Please take the entries below from the first line through the line containing "Run with plane-wave" and repeat them exactly, leaving out everything after.

- - -

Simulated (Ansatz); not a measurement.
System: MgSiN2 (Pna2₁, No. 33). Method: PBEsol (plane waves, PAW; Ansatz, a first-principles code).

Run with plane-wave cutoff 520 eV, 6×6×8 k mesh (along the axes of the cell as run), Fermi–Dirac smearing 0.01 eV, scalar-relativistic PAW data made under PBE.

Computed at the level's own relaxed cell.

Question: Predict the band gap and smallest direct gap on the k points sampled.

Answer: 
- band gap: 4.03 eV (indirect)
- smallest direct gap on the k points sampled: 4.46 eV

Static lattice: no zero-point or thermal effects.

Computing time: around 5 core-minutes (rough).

- - -

#### [Exercise result]
Simulated (Ansatz); not a measurement.
System: MgSiN2 (Pna2₁, No. 33). Method: PBEsol (plane waves, PAW; Ansatz, a first-principles code).

Run with plane-wave cutoff 520 eV, 6×6×8 k mesh (along the axes of the cell as run), Fermi–Dirac smearing 0.01 eV, scalar-relativistic PAW data made under PBE.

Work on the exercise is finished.